§ WORK ITEM: Each line of the data below from the one holding "Computed with B3LYP-D3(BJ)/def2-TZVP" to the one holding "(D) [In(H)3(CH3CN)]", inclusive, is to be reproduced exactly; no other line belongs in the answer.

### GIVEN INFORMATION ###

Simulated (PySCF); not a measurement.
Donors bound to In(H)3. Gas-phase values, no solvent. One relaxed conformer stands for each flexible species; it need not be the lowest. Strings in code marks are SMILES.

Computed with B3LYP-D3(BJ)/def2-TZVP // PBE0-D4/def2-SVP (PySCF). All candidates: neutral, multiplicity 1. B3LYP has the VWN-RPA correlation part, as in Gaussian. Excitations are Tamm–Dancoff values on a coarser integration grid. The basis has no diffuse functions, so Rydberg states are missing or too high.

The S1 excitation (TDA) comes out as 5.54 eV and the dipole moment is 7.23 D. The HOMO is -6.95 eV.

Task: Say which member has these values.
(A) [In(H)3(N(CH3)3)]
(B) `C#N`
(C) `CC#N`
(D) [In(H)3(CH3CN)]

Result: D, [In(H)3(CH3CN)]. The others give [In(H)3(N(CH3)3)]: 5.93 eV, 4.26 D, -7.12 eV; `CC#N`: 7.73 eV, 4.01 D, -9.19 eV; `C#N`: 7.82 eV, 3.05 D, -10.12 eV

###

§ ANSWER AREA:
Computed with B3LYP-D3(BJ)/def2-TZVP // PBE0-D4/def2-SVP (PySCF). All candidates: neutral, multiplicity 1. B3LYP has the VWN-RPA correlation part, as in Gaussian. Excitations are Tamm–Dancoff values on a coarser integration grid. The basis has no diffuse functions, so Rydberg states are missing or too high.

The S1 excitation (TDA) comes out as 5.54 eV and the dipole moment is 7.23 D. The HOMO is -6.95 eV.

Task: Say which member has these values.
(A) [In(H)3(N(CH3)3)]
(B) `C#N`
(C) `CC#N`
(D) [In(H)3(CH3CN)]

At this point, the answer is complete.